::::::
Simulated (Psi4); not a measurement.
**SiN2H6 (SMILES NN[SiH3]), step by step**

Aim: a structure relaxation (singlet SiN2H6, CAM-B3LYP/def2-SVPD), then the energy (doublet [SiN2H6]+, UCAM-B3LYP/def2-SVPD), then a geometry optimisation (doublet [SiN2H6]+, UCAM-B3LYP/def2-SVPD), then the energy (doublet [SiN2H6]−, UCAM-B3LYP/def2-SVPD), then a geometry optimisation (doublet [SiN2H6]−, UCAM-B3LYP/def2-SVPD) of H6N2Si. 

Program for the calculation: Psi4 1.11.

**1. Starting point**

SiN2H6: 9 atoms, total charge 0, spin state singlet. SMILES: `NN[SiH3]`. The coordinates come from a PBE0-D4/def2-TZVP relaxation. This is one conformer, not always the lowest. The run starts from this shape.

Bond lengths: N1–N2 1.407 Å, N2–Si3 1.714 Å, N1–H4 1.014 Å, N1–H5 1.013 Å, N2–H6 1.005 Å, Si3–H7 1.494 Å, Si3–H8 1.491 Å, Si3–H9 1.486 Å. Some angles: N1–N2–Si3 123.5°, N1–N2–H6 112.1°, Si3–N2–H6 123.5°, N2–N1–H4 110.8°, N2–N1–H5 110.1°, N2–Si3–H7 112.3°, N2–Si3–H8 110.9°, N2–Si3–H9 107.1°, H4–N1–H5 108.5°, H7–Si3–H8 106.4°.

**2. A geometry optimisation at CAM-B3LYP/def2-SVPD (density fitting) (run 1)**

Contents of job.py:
::::::

> [WORK TASK]: All of the data above must be retyped exactly.

> [WRITTEN ANSWER]:
Simulated (Psi4); not a measurement.
**SiN2H6 (SMILES NN[SiH3]), step by step**

Aim: a structure relaxation (singlet SiN2H6, CAM-B3LYP/def2-SVPD), then the energy (doublet [SiN2H6]+, UCAM-B3LYP/def2-SVPD), then a geometry optimisation (doublet [SiN2H6]+, UCAM-B3LYP/def2-SVPD), then the energy (doublet [SiN2H6]−, UCAM-B3LYP/def2-SVPD), then a geometry optimisation (doublet [SiN2H6]−, UCAM-B3LYP/def2-SVPD) of H6N2Si. 

Program for the calculation: Psi4 1.11.

**1. Starting point**

SiN2H6: 9 atoms, total charge 0, spin state singlet. SMILES: `NN[SiH3]`. The coordinates come from a PBE0-D4/def2-TZVP relaxation. This is one conformer, not always the lowest. The run starts from this shape.

Bond lengths: N1–N2 1.407 Å, N2–Si3 1.714 Å, N1–H4 1.014 Å, N1–H5 1.013 Å, N2–H6 1.005 Å, Si3–H7 1.494 Å, Si3–H8 1.491 Å, Si3–H9 1.486 Å. Some angles: N1–N2–Si3 123.5°, N1–N2–H6 112.1°, Si3–N2–H6 123.5°, N2–N1–H4 110.8°, N2–N1–H5 110.1°, N2–Si3–H7 112.3°, N2–Si3–H8 110.9°, N2–Si3–H9 107.1°, H4–N1–H5 108.5°, H7–Si3–H8 106.4°.

**2. A geometry optimisation at CAM-B3LYP/def2-SVPD (density fitting) (run 1)**

Contents of job.py:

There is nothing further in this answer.